Requirement: Copy out the entire listing precisely.

Data listing:
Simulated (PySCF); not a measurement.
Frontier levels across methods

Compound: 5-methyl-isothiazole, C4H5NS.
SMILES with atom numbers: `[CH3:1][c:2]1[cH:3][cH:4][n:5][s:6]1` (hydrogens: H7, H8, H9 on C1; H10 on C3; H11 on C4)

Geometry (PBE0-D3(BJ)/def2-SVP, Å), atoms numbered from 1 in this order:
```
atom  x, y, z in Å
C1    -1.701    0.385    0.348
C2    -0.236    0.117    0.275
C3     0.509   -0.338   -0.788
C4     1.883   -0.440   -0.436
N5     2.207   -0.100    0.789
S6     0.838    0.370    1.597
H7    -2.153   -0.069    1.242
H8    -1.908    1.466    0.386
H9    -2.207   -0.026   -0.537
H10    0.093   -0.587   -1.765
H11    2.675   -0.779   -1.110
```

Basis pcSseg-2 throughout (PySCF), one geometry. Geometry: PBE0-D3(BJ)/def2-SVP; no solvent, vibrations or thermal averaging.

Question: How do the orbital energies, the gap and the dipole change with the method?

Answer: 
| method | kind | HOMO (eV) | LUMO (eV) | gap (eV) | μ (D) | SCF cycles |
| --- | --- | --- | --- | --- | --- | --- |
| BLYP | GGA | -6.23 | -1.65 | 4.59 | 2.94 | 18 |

Task solution:
Simulated (PySCF); not a measurement.
Frontier levels across methods

Compound: 5-methyl-isothiazole, C4H5NS.
SMILES with atom numbers: `[CH3:1][c:2]1[cH:3][cH:4][n:5][s:6]1` (hydrogens: H7, H8, H9 on C1; H10 on C3; H11 on C4)

Geometry (PBE0-D3(BJ)/def2-SVP, Å), atoms numbered from 1 in this order:
```
atom  x, y, z in Å
C1    -1.701    0.385    0.348
C2    -0.236    0.117    0.275
C3     0.509   -0.338   -0.788
C4     1.883   -0.440   -0.436
N5     2.207   -0.100    0.789
S6     0.838    0.370    1.597
H7    -2.153   -0.069    1.242
H8    -1.908    1.466    0.386
H9    -2.207   -0.026   -0.537
H10    0.093   -0.587   -1.765
H11    2.675   -0.779   -1.110
```

Basis pcSseg-2 throughout (PySCF), one geometry. Geometry: PBE0-D3(BJ)/def2-SVP; no solvent, vibrations or thermal averaging.

Question: How do the orbital energies, the gap and the dipole change with the method?

Answer: 
| method | kind | HOMO (eV) | LUMO (eV) | gap (eV) | μ (D) | SCF cycles |
| --- | --- | --- | --- | --- | --- | --- |
| BLYP | GGA | -6.23 | -1.65 | 4.59 | 2.94 | 18 |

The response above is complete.